# Work item
For each entry in the listing, produce an exact copy.

□ □ □ □ □ □ □

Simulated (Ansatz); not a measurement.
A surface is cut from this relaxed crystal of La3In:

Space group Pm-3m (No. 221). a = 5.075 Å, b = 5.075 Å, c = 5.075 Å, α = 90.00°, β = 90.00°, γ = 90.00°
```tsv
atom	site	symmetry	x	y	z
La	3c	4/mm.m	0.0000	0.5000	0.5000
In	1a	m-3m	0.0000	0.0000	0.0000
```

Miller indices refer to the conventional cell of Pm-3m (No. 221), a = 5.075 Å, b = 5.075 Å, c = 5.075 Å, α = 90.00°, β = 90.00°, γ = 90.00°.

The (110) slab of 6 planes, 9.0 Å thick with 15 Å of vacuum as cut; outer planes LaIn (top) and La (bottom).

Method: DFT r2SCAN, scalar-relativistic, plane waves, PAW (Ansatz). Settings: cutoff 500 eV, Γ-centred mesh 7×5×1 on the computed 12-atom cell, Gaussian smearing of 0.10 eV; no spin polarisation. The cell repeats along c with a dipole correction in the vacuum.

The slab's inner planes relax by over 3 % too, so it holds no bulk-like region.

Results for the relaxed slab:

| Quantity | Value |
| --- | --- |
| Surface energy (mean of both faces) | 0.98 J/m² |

□ □ □ □ □ □ □

# Solution
Simulated (Ansatz); not a measurement.
A surface is cut from this relaxed crystal of La3In:

Space group Pm-3m (No. 221). a = 5.075 Å, b = 5.075 Å, c = 5.075 Å, α = 90.00°, β = 90.00°, γ = 90.00°
```tsv
atom	site	symmetry	x	y	z
La	3c	4/mm.m	0.0000	0.5000	0.5000
In	1a	m-3m	0.0000	0.0000	0.0000
```

Miller indices refer to the conventional cell of Pm-3m (No. 221), a = 5.075 Å, b = 5.075 Å, c = 5.075 Å, α = 90.00°, β = 90.00°, γ = 90.00°.

The (110) slab of 6 planes, 9.0 Å thick with 15 Å of vacuum as cut; outer planes LaIn (top) and La (bottom).

Method: DFT r2SCAN, scalar-relativistic, plane waves, PAW (Ansatz). Settings: cutoff 500 eV, Γ-centred mesh 7×5×1 on the computed 12-atom cell, Gaussian smearing of 0.10 eV; no spin polarisation. The cell repeats along c with a dipole correction in the vacuum.

The slab's inner planes relax by over 3 % too, so it holds no bulk-like region.

Results for the relaxed slab:

| Quantity | Value |
| --- | --- |
| Surface energy (mean of both faces) | 0.98 J/m² |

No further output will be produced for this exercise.